===

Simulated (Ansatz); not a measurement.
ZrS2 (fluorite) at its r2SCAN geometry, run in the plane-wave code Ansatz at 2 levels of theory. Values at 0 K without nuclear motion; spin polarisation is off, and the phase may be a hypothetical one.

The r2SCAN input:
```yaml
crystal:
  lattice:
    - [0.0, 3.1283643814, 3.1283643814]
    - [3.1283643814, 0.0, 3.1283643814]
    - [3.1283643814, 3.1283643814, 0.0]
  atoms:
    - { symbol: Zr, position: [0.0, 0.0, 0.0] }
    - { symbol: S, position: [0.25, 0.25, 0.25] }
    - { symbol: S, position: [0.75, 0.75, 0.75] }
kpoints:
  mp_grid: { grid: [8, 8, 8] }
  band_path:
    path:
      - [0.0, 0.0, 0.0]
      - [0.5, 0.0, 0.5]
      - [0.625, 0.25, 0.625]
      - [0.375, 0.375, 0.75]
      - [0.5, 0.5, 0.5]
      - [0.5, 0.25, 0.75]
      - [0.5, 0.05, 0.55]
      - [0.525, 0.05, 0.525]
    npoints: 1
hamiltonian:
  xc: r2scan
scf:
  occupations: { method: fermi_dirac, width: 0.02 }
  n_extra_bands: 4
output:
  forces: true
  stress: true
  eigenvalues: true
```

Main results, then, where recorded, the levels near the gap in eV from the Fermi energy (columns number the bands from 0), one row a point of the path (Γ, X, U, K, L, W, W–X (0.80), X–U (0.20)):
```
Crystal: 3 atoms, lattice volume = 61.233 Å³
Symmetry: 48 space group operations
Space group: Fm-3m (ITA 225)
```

===

--- Assignment ---
Without omission, return all of the records exactly as given.

--- Task answer ---
Simulated (Ansatz); not a measurement.
ZrS2 (fluorite) at its r2SCAN geometry, run in the plane-wave code Ansatz at 2 levels of theory. Values at 0 K without nuclear motion; spin polarisation is off, and the phase may be a hypothetical one.

The r2SCAN input:
```yaml
crystal:
  lattice:
    - [0.0, 3.1283643814, 3.1283643814]
    - [3.1283643814, 0.0, 3.1283643814]
    - [3.1283643814, 3.1283643814, 0.0]
  atoms:
    - { symbol: Zr, position: [0.0, 0.0, 0.0] }
    - { symbol: S, position: [0.25, 0.25, 0.25] }
    - { symbol: S, position: [0.75, 0.75, 0.75] }
kpoints:
  mp_grid: { grid: [8, 8, 8] }
  band_path:
    path:
      - [0.0, 0.0, 0.0]
      - [0.5, 0.0, 0.5]
      - [0.625, 0.25, 0.625]
      - [0.375, 0.375, 0.75]
      - [0.5, 0.5, 0.5]
      - [0.5, 0.25, 0.75]
      - [0.5, 0.05, 0.55]
      - [0.525, 0.05, 0.525]
    npoints: 1
hamiltonian:
  xc: r2scan
scf:
  occupations: { method: fermi_dirac, width: 0.02 }
  n_extra_bands: 4
output:
  forces: true
  stress: true
  eigenvalues: true
```

Main results, then, where recorded, the levels near the gap in eV from the Fermi energy (columns number the bands from 0), one row a point of the path (Γ, X, U, K, L, W, W–X (0.80), X–U (0.20)):
```
Crystal: 3 atoms, lattice volume = 61.233 Å³
Symmetry: 48 space group operations
Space group: Fm-3m (ITA 225)
```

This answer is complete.